Copy out the first line of the listing and every line after it, exactly, until you have copied the line containing "Quantum ESPRESSO 7.5;".

──────── SUPPLIED RECORDS ────────

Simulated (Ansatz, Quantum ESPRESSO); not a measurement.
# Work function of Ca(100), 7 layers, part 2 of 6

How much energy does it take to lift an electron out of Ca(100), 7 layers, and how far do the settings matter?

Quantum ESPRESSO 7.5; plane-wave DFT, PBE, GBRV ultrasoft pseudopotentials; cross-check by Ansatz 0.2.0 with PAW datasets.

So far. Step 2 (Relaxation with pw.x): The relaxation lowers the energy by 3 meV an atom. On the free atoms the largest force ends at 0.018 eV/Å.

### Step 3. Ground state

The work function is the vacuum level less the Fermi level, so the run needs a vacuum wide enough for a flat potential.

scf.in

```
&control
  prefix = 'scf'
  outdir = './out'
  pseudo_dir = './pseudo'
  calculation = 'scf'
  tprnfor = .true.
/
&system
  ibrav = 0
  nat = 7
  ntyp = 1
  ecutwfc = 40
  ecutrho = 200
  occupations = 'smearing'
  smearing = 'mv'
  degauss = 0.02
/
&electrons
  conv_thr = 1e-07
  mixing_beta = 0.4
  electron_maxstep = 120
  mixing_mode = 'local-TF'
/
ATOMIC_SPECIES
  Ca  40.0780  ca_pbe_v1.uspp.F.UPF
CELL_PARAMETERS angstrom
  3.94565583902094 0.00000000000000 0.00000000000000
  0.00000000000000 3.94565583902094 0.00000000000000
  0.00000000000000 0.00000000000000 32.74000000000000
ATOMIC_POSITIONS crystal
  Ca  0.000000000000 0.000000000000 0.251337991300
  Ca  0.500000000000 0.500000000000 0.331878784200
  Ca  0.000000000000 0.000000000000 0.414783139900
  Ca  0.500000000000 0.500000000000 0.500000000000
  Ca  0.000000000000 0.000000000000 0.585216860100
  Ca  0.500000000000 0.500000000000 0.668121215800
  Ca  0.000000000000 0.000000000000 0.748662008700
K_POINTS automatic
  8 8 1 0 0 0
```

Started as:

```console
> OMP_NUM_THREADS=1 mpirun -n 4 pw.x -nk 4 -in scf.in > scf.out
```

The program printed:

────────

§ **YOUR RESPONSE**:
Simulated (Ansatz, Quantum ESPRESSO); not a measurement.
# Work function of Ca(100), 7 layers, part 2 of 6

How much energy does it take to lift an electron out of Ca(100), 7 layers, and how far do the settings matter?

Quantum ESPRESSO 7.5; plane-wave DFT, PBE, GBRV ultrasoft pseudopotentials; cross-check by Ansatz 0.2.0 with PAW datasets.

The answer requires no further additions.